• [Task item]
Reproduce every entry precisely as written.

• [Material provided]
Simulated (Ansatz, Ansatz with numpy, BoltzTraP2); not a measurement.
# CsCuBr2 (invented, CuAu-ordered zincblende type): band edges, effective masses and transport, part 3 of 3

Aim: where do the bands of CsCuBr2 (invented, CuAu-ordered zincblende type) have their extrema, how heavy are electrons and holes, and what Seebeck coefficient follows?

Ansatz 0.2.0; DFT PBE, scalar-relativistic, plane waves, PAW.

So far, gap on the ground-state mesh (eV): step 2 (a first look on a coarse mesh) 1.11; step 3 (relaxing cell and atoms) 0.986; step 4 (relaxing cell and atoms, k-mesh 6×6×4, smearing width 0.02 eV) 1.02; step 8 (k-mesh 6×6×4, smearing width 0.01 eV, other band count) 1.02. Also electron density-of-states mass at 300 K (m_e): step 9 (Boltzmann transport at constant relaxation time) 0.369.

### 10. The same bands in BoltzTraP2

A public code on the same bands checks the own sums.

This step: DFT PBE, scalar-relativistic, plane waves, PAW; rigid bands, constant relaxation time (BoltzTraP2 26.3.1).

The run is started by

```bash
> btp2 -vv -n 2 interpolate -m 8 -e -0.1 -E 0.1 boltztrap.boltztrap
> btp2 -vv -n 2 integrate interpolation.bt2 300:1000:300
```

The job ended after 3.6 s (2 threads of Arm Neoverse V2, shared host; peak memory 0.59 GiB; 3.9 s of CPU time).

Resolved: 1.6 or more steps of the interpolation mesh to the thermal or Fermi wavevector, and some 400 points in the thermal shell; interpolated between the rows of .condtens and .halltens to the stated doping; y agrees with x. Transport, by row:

• [Your solution]
Simulated (Ansatz, Ansatz with numpy, BoltzTraP2); not a measurement.
# CsCuBr2 (invented, CuAu-ordered zincblende type): band edges, effective masses and transport, part 3 of 3

Aim: where do the bands of CsCuBr2 (invented, CuAu-ordered zincblende type) have their extrema, how heavy are electrons and holes, and what Seebeck coefficient follows?

Ansatz 0.2.0; DFT PBE, scalar-relativistic, plane waves, PAW.

So far, gap on the ground-state mesh (eV): step 2 (a first look on a coarse mesh) 1.11; step 3 (relaxing cell and atoms) 0.986; step 4 (relaxing cell and atoms, k-mesh 6×6×4, smearing width 0.02 eV) 1.02; step 8 (k-mesh 6×6×4, smearing width 0.01 eV, other band count) 1.02. Also electron density-of-states mass at 300 K (m_e): step 9 (Boltzmann transport at constant relaxation time) 0.369.

### 10. The same bands in BoltzTraP2

A public code on the same bands checks the own sums.

This step: DFT PBE, scalar-relativistic, plane waves, PAW; rigid bands, constant relaxation time (BoltzTraP2 26.3.1).

The run is started by

```bash
> btp2 -vv -n 2 interpolate -m 8 -e -0.1 -E 0.1 boltztrap.boltztrap
> btp2 -vv -n 2 integrate interpolation.bt2 300:1000:300
```

The job ended after 3.6 s (2 threads of Arm Neoverse V2, shared host; peak memory 0.59 GiB; 3.9 s of CPU time).

Resolved: 1.6 or more steps of the interpolation mesh to the thermal or Fermi wavevector, and some 400 points in the thermal shell; interpolated between the rows of .condtens and .halltens to the stated doping; y agrees with x. Transport, by row:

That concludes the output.